▶ **Requirement**
The line containing "### Which one is relaxed?" marks the end: restate word for word every line from the first line of the entries below through that one.

= Beginning of Section =

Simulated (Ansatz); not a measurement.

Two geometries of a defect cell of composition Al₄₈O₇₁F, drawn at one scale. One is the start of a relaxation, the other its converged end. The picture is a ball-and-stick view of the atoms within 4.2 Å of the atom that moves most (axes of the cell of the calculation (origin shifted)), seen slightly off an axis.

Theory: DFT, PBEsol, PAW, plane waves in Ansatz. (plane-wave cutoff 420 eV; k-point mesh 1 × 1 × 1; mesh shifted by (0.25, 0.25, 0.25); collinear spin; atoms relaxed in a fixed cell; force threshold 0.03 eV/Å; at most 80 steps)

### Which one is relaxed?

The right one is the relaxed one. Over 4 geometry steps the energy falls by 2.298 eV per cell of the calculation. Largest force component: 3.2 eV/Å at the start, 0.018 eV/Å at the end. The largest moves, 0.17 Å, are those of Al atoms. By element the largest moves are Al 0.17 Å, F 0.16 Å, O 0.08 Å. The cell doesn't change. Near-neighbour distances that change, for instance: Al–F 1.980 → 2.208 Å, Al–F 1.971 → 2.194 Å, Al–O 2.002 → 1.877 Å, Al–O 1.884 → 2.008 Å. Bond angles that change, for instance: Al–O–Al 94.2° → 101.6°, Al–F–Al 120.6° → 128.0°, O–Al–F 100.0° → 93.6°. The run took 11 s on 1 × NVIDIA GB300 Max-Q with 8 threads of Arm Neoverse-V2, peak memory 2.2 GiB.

= End of Section =

▶ **Exercise solution**
Simulated (Ansatz); not a measurement.

Two geometries of a defect cell of composition Al₄₈O₇₁F, drawn at one scale. One is the start of a relaxation, the other its converged end. The picture is a ball-and-stick view of the atoms within 4.2 Å of the atom that moves most (axes of the cell of the calculation (origin shifted)), seen slightly off an axis.

Theory: DFT, PBEsol, PAW, plane waves in Ansatz. (plane-wave cutoff 420 eV; k-point mesh 1 × 1 × 1; mesh shifted by (0.25, 0.25, 0.25); collinear spin; atoms relaxed in a fixed cell; force threshold 0.03 eV/Å; at most 80 steps)

### Which one is relaxed?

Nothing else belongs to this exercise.